Start the output with the opening line of the listing below and continue, reproducing each line exactly, up to and including the line that contains "Problem. What pressure".

_ _ _ _
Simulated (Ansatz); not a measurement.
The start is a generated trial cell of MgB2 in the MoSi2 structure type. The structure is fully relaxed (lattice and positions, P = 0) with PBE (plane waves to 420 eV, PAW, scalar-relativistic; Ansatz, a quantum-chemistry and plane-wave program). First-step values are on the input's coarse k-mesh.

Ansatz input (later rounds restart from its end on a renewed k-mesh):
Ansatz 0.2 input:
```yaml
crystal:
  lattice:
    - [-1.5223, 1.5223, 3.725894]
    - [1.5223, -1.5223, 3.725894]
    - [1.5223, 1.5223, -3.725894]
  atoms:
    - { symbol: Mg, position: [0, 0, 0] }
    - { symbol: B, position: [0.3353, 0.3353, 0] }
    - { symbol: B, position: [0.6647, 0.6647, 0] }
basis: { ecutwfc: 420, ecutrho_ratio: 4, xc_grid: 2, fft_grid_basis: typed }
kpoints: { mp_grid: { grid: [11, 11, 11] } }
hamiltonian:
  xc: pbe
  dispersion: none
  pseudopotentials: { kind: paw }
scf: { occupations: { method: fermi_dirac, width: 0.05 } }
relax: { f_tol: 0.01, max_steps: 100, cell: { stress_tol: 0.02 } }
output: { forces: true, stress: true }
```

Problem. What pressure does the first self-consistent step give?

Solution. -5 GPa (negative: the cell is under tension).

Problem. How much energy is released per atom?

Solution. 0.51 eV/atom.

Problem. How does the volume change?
_ _ _ _

_Task solution:_
Simulated (Ansatz); not a measurement.
The start is a generated trial cell of MgB2 in the MoSi2 structure type. The structure is fully relaxed (lattice and positions, P = 0) with PBE (plane waves to 420 eV, PAW, scalar-relativistic; Ansatz, a quantum-chemistry and plane-wave program). First-step values are on the input's coarse k-mesh.

Ansatz input (later rounds restart from its end on a renewed k-mesh):
Ansatz 0.2 input:
```yaml
crystal:
  lattice:
    - [-1.5223, 1.5223, 3.725894]
    - [1.5223, -1.5223, 3.725894]
    - [1.5223, 1.5223, -3.725894]
  atoms:
    - { symbol: Mg, position: [0, 0, 0] }
    - { symbol: B, position: [0.3353, 0.3353, 0] }
    - { symbol: B, position: [0.6647, 0.6647, 0] }
basis: { ecutwfc: 420, ecutrho_ratio: 4, xc_grid: 2, fft_grid_basis: typed }
kpoints: { mp_grid: { grid: [11, 11, 11] } }
hamiltonian:
  xc: pbe
  dispersion: none
  pseudopotentials: { kind: paw }
scf: { occupations: { method: fermi_dirac, width: 0.05 } }
relax: { f_tol: 0.01, max_steps: 100, cell: { stress_tol: 0.02 } }
output: { forces: true, stress: true }
```

Problem. What pressure does the first self-consistent step give?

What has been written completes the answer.